**Required action:**
Write out each entry word for word.

***** Extracted data *****

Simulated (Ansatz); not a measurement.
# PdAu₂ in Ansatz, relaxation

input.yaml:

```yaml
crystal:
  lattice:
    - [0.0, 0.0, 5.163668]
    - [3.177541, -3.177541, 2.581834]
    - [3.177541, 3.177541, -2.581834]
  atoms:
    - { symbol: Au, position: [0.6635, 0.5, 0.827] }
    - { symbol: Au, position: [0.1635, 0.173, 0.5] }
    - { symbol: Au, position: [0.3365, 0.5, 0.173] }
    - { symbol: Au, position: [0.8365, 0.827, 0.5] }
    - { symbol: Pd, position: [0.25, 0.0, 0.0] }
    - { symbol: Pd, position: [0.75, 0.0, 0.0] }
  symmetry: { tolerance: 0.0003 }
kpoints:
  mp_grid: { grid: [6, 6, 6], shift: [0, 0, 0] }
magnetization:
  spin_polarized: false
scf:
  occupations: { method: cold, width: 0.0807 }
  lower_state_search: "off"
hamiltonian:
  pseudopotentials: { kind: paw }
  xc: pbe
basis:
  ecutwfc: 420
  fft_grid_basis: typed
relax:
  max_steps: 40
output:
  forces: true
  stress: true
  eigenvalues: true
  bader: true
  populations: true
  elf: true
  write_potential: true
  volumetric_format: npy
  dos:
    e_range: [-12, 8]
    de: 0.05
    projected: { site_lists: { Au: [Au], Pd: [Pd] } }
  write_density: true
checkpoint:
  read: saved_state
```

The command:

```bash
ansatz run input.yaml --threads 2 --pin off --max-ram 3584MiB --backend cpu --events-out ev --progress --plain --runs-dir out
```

*****

**Exercise answer:**
Simulated (Ansatz); not a measurement.
# PdAu₂ in Ansatz, relaxation

input.yaml:

```yaml
crystal:
  lattice:
    - [0.0, 0.0, 5.163668]
    - [3.177541, -3.177541, 2.581834]
    - [3.177541, 3.177541, -2.581834]
  atoms:
    - { symbol: Au, position: [0.6635, 0.5, 0.827] }
    - { symbol: Au, position: [0.1635, 0.173, 0.5] }
    - { symbol: Au, position: [0.3365, 0.5, 0.173] }
    - { symbol: Au, position: [0.8365, 0.827, 0.5] }
    - { symbol: Pd, position: [0.25, 0.0, 0.0] }
    - { symbol: Pd, position: [0.75, 0.0, 0.0] }
  symmetry: { tolerance: 0.0003 }
kpoints:
  mp_grid: { grid: [6, 6, 6], shift: [0, 0, 0] }
magnetization:
  spin_polarized: false
scf:
  occupations: { method: cold, width: 0.0807 }
  lower_state_search: "off"
hamiltonian:
  pseudopotentials: { kind: paw }
  xc: pbe
basis:
  ecutwfc: 420
  fft_grid_basis: typed
relax:
  max_steps: 40
output:
  forces: true
  stress: true
  eigenvalues: true
  bader: true
  populations: true
  elf: true
  write_potential: true
  volumetric_format: npy
  dos:
    e_range: [-12, 8]
    de: 0.05
    projected: { site_lists: { Au: [Au], Pd: [Pd] } }
  write_density: true
checkpoint:
  read: saved_state
```

The command:

```bash
ansatz run input.yaml --threads 2 --pin off --max-ram 3584MiB --backend cpu --events-out ev --progress --plain --runs-dir out
```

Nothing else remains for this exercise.